+ + + + + + +

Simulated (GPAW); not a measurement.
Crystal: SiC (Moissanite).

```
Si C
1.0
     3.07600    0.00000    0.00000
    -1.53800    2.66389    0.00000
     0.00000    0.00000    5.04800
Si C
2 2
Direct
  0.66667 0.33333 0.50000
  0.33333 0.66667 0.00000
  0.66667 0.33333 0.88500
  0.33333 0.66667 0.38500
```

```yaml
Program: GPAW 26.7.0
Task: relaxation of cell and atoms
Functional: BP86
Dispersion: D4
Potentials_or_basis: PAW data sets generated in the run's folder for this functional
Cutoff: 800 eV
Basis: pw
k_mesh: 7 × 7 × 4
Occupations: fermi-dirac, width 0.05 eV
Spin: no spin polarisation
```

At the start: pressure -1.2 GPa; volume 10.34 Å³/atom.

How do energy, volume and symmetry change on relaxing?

+ + + + + + +

ASSIGNMENT: The listing above has to be repeated exactly, down to the last line.

SOLUTION:
Simulated (GPAW); not a measurement.
Crystal: SiC (Moissanite).

```
Si C
1.0
     3.07600    0.00000    0.00000
    -1.53800    2.66389    0.00000
     0.00000    0.00000    5.04800
Si C
2 2
Direct
  0.66667 0.33333 0.50000
  0.33333 0.66667 0.00000
  0.66667 0.33333 0.88500
  0.33333 0.66667 0.38500
```

```yaml
Program: GPAW 26.7.0
Task: relaxation of cell and atoms
Functional: BP86
Dispersion: D4
Potentials_or_basis: PAW data sets generated in the run's folder for this functional
Cutoff: 800 eV
Basis: pw
k_mesh: 7 × 7 × 4
Occupations: fermi-dirac, width 0.05 eV
Spin: no spin polarisation
```

At the start: pressure -1.2 GPa; volume 10.34 Å³/atom.

How do energy, volume and symmetry change on relaxing?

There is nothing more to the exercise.